§ Work order: Output the full listing verbatim.

§ Data records:
+--

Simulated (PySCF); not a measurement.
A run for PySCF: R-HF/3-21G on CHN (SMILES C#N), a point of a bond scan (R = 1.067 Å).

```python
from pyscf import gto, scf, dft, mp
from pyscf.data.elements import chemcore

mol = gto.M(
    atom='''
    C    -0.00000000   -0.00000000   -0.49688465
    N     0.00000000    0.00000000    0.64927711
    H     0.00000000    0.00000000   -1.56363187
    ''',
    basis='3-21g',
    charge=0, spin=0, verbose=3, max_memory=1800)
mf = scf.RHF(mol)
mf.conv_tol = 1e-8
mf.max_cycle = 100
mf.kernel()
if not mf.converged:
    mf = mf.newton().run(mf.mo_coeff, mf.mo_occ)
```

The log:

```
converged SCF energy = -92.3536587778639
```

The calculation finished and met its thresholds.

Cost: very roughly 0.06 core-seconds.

+--

§ Answer space:
Simulated (PySCF); not a measurement.
A run for PySCF: R-HF/3-21G on CHN (SMILES C#N), a point of a bond scan (R = 1.067 Å).

```python
from pyscf import gto, scf, dft, mp
from pyscf.data.elements import chemcore

mol = gto.M(
    atom='''
    C    -0.00000000   -0.00000000   -0.49688465
    N     0.00000000    0.00000000    0.64927711
    H     0.00000000    0.00000000   -1.56363187
    ''',
    basis='3-21g',
    charge=0, spin=0, verbose=3, max_memory=1800)
mf = scf.RHF(mol)
mf.conv_tol = 1e-8
mf.max_cycle = 100
mf.kernel()
if not mf.converged:
    mf = mf.newton().run(mf.mo_coeff, mf.mo_occ)
```

The log:

```
converged SCF energy = -92.3536587778639
```

The calculation finished and met its thresholds.

Cost: very roughly 0.06 core-seconds.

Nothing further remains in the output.